Requirement —
Return the complete listing without omission.

Extracted material —
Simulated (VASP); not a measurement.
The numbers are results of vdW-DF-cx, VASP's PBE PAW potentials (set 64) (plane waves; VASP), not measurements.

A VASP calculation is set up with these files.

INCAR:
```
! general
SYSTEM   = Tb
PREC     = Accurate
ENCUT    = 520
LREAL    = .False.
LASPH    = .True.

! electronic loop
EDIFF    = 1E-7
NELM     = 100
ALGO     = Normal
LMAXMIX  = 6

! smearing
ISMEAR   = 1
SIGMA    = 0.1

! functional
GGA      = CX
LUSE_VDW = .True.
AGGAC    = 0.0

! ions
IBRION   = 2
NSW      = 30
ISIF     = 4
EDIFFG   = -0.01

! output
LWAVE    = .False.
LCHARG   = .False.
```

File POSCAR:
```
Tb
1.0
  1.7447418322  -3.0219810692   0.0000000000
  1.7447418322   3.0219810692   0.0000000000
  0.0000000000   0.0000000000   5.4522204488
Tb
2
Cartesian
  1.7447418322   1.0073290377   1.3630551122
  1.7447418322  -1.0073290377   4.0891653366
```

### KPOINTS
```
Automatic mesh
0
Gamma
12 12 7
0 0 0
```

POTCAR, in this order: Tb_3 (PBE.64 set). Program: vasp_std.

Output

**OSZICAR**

Exercise output —
Simulated (VASP); not a measurement.
The numbers are results of vdW-DF-cx, VASP's PBE PAW potentials (set 64) (plane waves; VASP), not measurements.

A VASP calculation is set up with these files.

INCAR:
```
! general
SYSTEM   = Tb
PREC     = Accurate
ENCUT    = 520
LREAL    = .False.
LASPH    = .True.

! electronic loop
EDIFF    = 1E-7
NELM     = 100
ALGO     = Normal
LMAXMIX  = 6

! smearing
ISMEAR   = 1
SIGMA    = 0.1

! functional
GGA      = CX
LUSE_VDW = .True.
AGGAC    = 0.0

! ions
IBRION   = 2
NSW      = 30
ISIF     = 4
EDIFFG   = -0.01

! output
LWAVE    = .False.
LCHARG   = .False.
```

File POSCAR:
```
Tb
1.0
  1.7447418322  -3.0219810692   0.0000000000
  1.7447418322   3.0219810692   0.0000000000
  0.0000000000   0.0000000000   5.4522204488
Tb
2
Cartesian
  1.7447418322   1.0073290377   1.3630551122
  1.7447418322  -1.0073290377   4.0891653366
```

### KPOINTS
```
Automatic mesh
0
Gamma
12 12 7
0 0 0
```

POTCAR, in this order: Tb_3 (PBE.64 set). Program: vasp_std.

Output

**OSZICAR**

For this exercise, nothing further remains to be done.